● Source material:
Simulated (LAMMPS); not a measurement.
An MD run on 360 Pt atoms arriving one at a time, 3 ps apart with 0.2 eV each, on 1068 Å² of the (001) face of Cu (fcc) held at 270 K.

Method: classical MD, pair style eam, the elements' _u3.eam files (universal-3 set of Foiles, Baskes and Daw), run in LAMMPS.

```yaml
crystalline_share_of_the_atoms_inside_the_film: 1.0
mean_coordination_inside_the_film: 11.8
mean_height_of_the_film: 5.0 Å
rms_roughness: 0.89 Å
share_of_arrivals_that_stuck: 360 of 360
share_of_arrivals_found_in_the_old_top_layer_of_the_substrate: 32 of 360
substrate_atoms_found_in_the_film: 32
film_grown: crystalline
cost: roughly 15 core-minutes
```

● Work item: Type out the whole listing above again, exactly as it stands.

● Written solution:
Simulated (LAMMPS); not a measurement.
An MD run on 360 Pt atoms arriving one at a time, 3 ps apart with 0.2 eV each, on 1068 Å² of the (001) face of Cu (fcc) held at 270 K.

Method: classical MD, pair style eam, the elements' _u3.eam files (universal-3 set of Foiles, Baskes and Daw), run in LAMMPS.

```yaml
crystalline_share_of_the_atoms_inside_the_film: 1.0
mean_coordination_inside_the_film: 11.8
mean_height_of_the_film: 5.0 Å
rms_roughness: 0.89 Å
share_of_arrivals_that_stuck: 360 of 360
share_of_arrivals_found_in_the_old_top_layer_of_the_substrate: 32 of 360
substrate_atoms_found_in_the_film: 32
film_grown: crystalline
cost: roughly 15 core-minutes
```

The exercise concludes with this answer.